* **Assigned task**
Repeat word for word every line of the data below, from the first through the line containing "# BaSi, a composed", and stop there.

* **Source material**
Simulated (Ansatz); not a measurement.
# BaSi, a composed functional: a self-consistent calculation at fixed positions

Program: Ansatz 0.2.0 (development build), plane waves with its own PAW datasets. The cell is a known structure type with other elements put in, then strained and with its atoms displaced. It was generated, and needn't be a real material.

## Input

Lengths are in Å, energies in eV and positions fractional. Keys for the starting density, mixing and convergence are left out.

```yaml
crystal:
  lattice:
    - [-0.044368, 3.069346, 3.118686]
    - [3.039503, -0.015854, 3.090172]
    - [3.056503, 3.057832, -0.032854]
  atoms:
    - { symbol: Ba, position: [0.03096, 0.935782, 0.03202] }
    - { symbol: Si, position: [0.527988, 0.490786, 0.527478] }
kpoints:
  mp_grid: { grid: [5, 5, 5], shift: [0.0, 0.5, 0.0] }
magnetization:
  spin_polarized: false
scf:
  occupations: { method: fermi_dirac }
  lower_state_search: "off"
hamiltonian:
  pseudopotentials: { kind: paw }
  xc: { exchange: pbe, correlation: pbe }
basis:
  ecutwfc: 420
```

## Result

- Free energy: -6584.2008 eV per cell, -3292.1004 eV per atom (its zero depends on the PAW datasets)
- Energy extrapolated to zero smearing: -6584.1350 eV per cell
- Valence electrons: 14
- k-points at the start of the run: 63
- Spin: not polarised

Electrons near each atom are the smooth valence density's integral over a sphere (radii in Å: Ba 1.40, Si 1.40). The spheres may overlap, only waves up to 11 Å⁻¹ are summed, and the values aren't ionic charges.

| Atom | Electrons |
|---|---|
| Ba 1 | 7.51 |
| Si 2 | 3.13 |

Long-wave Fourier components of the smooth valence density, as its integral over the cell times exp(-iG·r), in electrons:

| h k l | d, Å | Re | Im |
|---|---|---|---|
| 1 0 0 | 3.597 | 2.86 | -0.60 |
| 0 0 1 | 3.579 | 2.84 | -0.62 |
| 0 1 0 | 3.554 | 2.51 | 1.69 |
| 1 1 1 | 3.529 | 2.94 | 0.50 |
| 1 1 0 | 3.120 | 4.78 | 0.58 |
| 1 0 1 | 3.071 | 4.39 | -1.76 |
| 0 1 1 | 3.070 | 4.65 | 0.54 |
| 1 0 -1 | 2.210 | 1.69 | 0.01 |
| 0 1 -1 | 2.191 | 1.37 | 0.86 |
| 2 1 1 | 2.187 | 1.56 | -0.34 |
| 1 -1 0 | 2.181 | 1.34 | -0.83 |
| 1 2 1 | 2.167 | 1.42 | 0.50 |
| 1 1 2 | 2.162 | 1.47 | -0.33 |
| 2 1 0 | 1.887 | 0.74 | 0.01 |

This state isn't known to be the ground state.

* **Exercise response**
Simulated (Ansatz); not a measurement.
# BaSi, a composed functional: a self-consistent calculation at fixed positions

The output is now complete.